■ DATASET EXTRACT
--------------------------------------------------

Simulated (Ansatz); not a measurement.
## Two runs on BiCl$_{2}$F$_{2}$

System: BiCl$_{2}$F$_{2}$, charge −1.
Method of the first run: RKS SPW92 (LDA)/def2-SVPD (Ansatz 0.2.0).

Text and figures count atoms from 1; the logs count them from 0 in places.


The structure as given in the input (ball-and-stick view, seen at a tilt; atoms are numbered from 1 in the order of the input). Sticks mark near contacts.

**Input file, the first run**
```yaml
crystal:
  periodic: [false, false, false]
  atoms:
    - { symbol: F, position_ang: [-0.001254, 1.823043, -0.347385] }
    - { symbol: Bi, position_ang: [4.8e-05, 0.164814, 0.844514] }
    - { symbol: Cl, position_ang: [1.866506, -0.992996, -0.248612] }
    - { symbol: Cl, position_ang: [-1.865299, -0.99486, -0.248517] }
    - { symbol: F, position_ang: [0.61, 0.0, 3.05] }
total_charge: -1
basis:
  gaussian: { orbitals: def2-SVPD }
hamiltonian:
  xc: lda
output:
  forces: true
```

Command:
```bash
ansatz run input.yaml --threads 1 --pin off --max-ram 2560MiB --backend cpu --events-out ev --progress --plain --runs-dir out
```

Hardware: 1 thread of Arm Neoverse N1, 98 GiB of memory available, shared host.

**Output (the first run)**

--------------------------------------------------

■ BRIEF
Exactly reproduce the material above.

■ ANSWER AREA
Simulated (Ansatz); not a measurement.
## Two runs on BiCl$_{2}$F$_{2}$

System: BiCl$_{2}$F$_{2}$, charge −1.
Method of the first run: RKS SPW92 (LDA)/def2-SVPD (Ansatz 0.2.0).

Text and figures count atoms from 1; the logs count them from 0 in places.


The structure as given in the input (ball-and-stick view, seen at a tilt; atoms are numbered from 1 in the order of the input). Sticks mark near contacts.

**Input file, the first run**
```yaml
crystal:
  periodic: [false, false, false]
  atoms:
    - { symbol: F, position_ang: [-0.001254, 1.823043, -0.347385] }
    - { symbol: Bi, position_ang: [4.8e-05, 0.164814, 0.844514] }
    - { symbol: Cl, position_ang: [1.866506, -0.992996, -0.248612] }
    - { symbol: Cl, position_ang: [-1.865299, -0.99486, -0.248517] }
    - { symbol: F, position_ang: [0.61, 0.0, 3.05] }
total_charge: -1
basis:
  gaussian: { orbitals: def2-SVPD }
hamiltonian:
  xc: lda
output:
  forces: true
```

Command:
```bash
ansatz run input.yaml --threads 1 --pin off --max-ram 2560MiB --backend cpu --events-out ev --progress --plain --runs-dir out
```

Hardware: 1 thread of Arm Neoverse N1, 98 GiB of memory available, shared host.

**Output (the first run)**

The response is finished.